-*-

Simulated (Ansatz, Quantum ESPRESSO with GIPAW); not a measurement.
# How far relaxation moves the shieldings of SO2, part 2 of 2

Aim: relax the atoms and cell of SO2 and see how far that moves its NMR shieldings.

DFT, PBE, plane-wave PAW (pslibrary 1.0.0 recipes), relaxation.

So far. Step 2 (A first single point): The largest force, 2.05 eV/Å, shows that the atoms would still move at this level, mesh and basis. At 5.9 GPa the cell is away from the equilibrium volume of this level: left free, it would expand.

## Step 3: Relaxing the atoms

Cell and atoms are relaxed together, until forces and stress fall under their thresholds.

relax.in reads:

-*-

> [WORK ORDER]:
Copy every entry exactly, missing none.

> [RESPONSE AREA]:
Simulated (Ansatz, Quantum ESPRESSO with GIPAW); not a measurement.
# How far relaxation moves the shieldings of SO2, part 2 of 2

Aim: relax the atoms and cell of SO2 and see how far that moves its NMR shieldings.

DFT, PBE, plane-wave PAW (pslibrary 1.0.0 recipes), relaxation.

So far. Step 2 (A first single point): The largest force, 2.05 eV/Å, shows that the atoms would still move at this level, mesh and basis. At 5.9 GPa the cell is away from the equilibrium volume of this level: left free, it would expand.

## Step 3: Relaxing the atoms

Cell and atoms are relaxed together, until forces and stress fall under their thresholds.

relax.in reads:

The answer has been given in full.